Activity: Every entry has to be restated word for word.

Recorded information:
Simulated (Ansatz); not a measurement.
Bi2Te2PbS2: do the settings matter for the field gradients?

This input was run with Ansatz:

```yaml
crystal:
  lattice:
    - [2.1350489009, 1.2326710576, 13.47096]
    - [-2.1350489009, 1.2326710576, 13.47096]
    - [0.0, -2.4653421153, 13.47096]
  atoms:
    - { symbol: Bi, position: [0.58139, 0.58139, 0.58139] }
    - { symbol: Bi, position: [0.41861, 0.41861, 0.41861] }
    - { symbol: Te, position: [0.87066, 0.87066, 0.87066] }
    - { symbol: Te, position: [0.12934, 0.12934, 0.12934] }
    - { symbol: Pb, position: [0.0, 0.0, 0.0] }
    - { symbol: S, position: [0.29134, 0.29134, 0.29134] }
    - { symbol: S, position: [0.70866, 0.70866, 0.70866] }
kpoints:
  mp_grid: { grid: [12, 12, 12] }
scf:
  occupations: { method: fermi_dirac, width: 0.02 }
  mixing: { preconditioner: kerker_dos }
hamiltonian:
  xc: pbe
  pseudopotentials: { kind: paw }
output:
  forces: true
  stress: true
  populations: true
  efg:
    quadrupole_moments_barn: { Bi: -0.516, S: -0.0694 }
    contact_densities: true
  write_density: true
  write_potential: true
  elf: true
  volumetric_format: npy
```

Exercise output:
Simulated (Ansatz); not a measurement.
Bi2Te2PbS2: do the settings matter for the field gradients?

This input was run with Ansatz:

```yaml
crystal:
  lattice:
    - [2.1350489009, 1.2326710576, 13.47096]
    - [-2.1350489009, 1.2326710576, 13.47096]
    - [0.0, -2.4653421153, 13.47096]
  atoms:
    - { symbol: Bi, position: [0.58139, 0.58139, 0.58139] }
    - { symbol: Bi, position: [0.41861, 0.41861, 0.41861] }
    - { symbol: Te, position: [0.87066, 0.87066, 0.87066] }
    - { symbol: Te, position: [0.12934, 0.12934, 0.12934] }
    - { symbol: Pb, position: [0.0, 0.0, 0.0] }
    - { symbol: S, position: [0.29134, 0.29134, 0.29134] }
    - { symbol: S, position: [0.70866, 0.70866, 0.70866] }
kpoints:
  mp_grid: { grid: [12, 12, 12] }
scf:
  occupations: { method: fermi_dirac, width: 0.02 }
  mixing: { preconditioner: kerker_dos }
hamiltonian:
  xc: pbe
  pseudopotentials: { kind: paw }
output:
  forces: true
  stress: true
  populations: true
  efg:
    quadrupole_moments_barn: { Bi: -0.516, S: -0.0694 }
    contact_densities: true
  write_density: true
  write_potential: true
  elf: true
  volumetric_format: npy
```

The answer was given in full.